§ **Required action**
In the records that follow, the lines from the one containing "So far, work" to the one containing "Cutting the Coulomb", inclusive, are to be given again exactly.

### Material supplied

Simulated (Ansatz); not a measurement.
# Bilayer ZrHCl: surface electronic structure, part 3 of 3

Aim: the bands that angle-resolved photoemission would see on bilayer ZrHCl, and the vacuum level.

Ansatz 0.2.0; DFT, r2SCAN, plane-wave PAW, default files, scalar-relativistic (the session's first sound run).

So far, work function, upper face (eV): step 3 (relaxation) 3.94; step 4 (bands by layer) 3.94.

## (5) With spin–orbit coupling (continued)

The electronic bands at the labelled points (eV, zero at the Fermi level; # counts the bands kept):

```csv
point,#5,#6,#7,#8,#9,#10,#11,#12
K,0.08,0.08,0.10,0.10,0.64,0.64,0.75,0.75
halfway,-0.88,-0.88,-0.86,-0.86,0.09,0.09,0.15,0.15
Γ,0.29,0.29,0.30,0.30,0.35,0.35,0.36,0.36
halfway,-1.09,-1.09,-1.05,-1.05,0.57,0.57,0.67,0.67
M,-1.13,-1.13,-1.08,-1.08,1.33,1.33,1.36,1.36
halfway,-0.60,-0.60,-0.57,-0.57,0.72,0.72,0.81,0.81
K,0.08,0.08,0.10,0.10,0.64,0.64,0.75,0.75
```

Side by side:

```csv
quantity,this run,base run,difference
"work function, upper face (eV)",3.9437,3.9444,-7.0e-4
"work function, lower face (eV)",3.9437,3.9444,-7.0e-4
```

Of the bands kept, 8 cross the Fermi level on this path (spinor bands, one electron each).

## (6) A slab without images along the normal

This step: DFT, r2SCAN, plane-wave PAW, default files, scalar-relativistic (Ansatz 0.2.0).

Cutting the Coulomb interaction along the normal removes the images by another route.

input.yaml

######

§ **Worked solution**
So far, work function, upper face (eV): step 3 (relaxation) 3.94; step 4 (bands by layer) 3.94.

## (5) With spin–orbit coupling (continued)

The electronic bands at the labelled points (eV, zero at the Fermi level; # counts the bands kept):

```csv
point,#5,#6,#7,#8,#9,#10,#11,#12
K,0.08,0.08,0.10,0.10,0.64,0.64,0.75,0.75
halfway,-0.88,-0.88,-0.86,-0.86,0.09,0.09,0.15,0.15
Γ,0.29,0.29,0.30,0.30,0.35,0.35,0.36,0.36
halfway,-1.09,-1.09,-1.05,-1.05,0.57,0.57,0.67,0.67
M,-1.13,-1.13,-1.08,-1.08,1.33,1.33,1.36,1.36
halfway,-0.60,-0.60,-0.57,-0.57,0.72,0.72,0.81,0.81
K,0.08,0.08,0.10,0.10,0.64,0.64,0.75,0.75
```

Side by side:

```csv
quantity,this run,base run,difference
"work function, upper face (eV)",3.9437,3.9444,-7.0e-4
"work function, lower face (eV)",3.9437,3.9444,-7.0e-4
```

Of the bands kept, 8 cross the Fermi level on this path (spinor bands, one electron each).

## (6) A slab without images along the normal

This step: DFT, r2SCAN, plane-wave PAW, default files, scalar-relativistic (Ansatz 0.2.0).

Cutting the Coulomb interaction along the normal removes the images by another route.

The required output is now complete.